::: Provided records

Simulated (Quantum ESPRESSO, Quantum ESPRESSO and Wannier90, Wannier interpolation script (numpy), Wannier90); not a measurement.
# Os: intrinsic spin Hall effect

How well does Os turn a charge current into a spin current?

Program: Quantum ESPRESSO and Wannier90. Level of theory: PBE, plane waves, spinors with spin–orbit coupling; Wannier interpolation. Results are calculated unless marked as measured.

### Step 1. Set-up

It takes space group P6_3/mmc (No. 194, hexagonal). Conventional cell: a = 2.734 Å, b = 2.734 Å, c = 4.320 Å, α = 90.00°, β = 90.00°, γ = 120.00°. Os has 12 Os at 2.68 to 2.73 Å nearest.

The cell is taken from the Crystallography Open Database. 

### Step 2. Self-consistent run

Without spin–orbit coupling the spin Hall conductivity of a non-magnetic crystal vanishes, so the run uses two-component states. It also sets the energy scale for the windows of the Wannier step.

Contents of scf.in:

::::::

== Activity ==
Nothing beyond the lines from the start of the entries through the line with "### Step 2. Self-consistent run" should appear. Repeat those lines exactly, both ends included.

== Written response ==
Simulated (Quantum ESPRESSO, Quantum ESPRESSO and Wannier90, Wannier interpolation script (numpy), Wannier90); not a measurement.
# Os: intrinsic spin Hall effect

How well does Os turn a charge current into a spin current?

Program: Quantum ESPRESSO and Wannier90. Level of theory: PBE, plane waves, spinors with spin–orbit coupling; Wannier interpolation. Results are calculated unless marked as measured.

### Step 1. Set-up

It takes space group P6_3/mmc (No. 194, hexagonal). Conventional cell: a = 2.734 Å, b = 2.734 Å, c = 4.320 Å, α = 90.00°, β = 90.00°, γ = 120.00°. Os has 12 Os at 2.68 to 2.73 Å nearest.

The cell is taken from the Crystallography Open Database. 

### Step 2. Self-consistent run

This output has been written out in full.